■ Task item:
Every entry below must be reproduced exactly.

■ Supplied information:
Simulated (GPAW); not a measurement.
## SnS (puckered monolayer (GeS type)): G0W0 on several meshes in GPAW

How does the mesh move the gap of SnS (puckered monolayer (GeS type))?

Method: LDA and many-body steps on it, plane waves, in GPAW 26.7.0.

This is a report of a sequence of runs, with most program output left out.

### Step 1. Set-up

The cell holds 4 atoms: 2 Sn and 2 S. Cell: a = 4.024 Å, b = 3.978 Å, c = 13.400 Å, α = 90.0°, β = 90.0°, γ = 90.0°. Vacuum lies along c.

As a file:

■ Answer space:
Simulated (GPAW); not a measurement.
## SnS (puckered monolayer (GeS type)): G0W0 on several meshes in GPAW

How does the mesh move the gap of SnS (puckered monolayer (GeS type))?

Method: LDA and many-body steps on it, plane waves, in GPAW 26.7.0.

This is a report of a sequence of runs, with most program output left out.

### Step 1. Set-up

The cell holds 4 atoms: 2 Sn and 2 S. Cell: a = 4.024 Å, b = 3.978 Å, c = 13.400 Å, α = 90.0°, β = 90.0°, γ = 90.0°. Vacuum lies along c.

As a file:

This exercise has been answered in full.